_ASSIGNMENT_:
Where the records below show a line containing "## 4. Results", start copying; end with the line containing "energy | -2.30 eV |", and copy it too.

_DATA FOR ANALYSIS_:
● ● ● ● ●

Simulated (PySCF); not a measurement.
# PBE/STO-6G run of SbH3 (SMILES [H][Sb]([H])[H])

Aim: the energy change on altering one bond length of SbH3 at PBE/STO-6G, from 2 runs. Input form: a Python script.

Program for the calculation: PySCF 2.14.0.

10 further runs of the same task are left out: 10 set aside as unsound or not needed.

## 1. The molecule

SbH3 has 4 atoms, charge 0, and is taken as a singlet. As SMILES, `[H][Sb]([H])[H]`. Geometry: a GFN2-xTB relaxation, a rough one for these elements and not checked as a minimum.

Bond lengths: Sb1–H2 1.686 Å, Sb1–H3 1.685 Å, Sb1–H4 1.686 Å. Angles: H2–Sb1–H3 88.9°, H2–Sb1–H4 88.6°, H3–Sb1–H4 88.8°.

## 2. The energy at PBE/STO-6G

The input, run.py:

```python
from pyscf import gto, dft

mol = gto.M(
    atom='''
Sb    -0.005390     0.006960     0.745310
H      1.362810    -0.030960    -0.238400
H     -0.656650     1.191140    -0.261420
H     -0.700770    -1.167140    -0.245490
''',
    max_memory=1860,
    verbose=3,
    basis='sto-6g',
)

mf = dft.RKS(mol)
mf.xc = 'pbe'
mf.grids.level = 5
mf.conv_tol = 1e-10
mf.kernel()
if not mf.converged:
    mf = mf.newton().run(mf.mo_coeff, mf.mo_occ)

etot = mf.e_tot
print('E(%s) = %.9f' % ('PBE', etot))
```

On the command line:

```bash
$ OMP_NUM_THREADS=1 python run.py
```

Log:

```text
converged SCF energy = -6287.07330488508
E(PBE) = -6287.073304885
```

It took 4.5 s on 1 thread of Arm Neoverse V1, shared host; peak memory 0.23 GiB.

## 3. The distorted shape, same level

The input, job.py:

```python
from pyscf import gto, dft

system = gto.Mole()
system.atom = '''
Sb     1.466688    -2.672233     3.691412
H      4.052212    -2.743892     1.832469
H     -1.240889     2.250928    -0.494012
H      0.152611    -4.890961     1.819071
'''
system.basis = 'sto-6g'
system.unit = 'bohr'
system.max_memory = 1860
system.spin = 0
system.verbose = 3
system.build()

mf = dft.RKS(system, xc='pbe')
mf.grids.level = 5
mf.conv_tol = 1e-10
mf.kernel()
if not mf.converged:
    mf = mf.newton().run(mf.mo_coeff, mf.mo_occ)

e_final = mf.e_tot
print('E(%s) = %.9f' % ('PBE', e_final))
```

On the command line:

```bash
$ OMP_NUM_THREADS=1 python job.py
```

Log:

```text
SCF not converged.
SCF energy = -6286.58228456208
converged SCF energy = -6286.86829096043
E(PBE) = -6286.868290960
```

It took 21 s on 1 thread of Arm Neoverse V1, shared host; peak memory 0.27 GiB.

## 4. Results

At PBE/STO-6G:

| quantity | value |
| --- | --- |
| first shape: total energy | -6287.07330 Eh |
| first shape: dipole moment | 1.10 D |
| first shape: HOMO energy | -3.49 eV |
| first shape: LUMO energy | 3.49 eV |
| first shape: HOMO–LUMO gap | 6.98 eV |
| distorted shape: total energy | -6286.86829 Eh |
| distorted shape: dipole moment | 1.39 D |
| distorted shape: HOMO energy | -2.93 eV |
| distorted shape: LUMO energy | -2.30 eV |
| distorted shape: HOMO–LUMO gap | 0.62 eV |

● ● ● ● ●

_YOUR SOLUTION_:
## 4. Results

At PBE/STO-6G:

| quantity | value |
| --- | --- |
| first shape: total energy | -6287.07330 Eh |
| first shape: dipole moment | 1.10 D |
| first shape: HOMO energy | -3.49 eV |
| first shape: LUMO energy | 3.49 eV |
| first shape: HOMO–LUMO gap | 6.98 eV |
| distorted shape: total energy | -6286.86829 Eh |
| distorted shape: dipole moment | 1.39 D |
| distorted shape: HOMO energy | -2.93 eV |
| distorted shape: LUMO energy | -2.30 eV |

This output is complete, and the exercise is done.